Extracted entries:
□ □ □ □
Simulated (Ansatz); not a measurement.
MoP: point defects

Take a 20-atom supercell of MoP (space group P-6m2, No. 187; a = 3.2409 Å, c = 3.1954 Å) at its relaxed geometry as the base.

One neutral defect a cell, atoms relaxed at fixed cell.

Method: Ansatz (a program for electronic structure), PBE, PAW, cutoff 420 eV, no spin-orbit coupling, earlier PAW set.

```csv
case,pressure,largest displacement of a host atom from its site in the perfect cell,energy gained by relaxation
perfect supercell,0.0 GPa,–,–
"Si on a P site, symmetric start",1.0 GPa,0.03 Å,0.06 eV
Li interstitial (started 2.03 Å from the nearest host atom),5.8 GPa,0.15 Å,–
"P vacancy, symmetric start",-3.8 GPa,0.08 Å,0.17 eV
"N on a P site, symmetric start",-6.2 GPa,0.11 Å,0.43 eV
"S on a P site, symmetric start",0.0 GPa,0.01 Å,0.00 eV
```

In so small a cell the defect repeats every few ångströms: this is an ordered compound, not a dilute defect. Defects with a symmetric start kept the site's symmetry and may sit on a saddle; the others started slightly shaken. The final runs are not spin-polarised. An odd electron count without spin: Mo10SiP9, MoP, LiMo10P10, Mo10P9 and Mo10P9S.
□ □ □ □

Work order: Please restate the records word for word. Go from the first line to the line with "One neutral defect" and include both.

Exercise solution:
Simulated (Ansatz); not a measurement.
MoP: point defects

Take a 20-atom supercell of MoP (space group P-6m2, No. 187; a = 3.2409 Å, c = 3.1954 Å) at its relaxed geometry as the base.

One neutral defect a cell, atoms relaxed at fixed cell.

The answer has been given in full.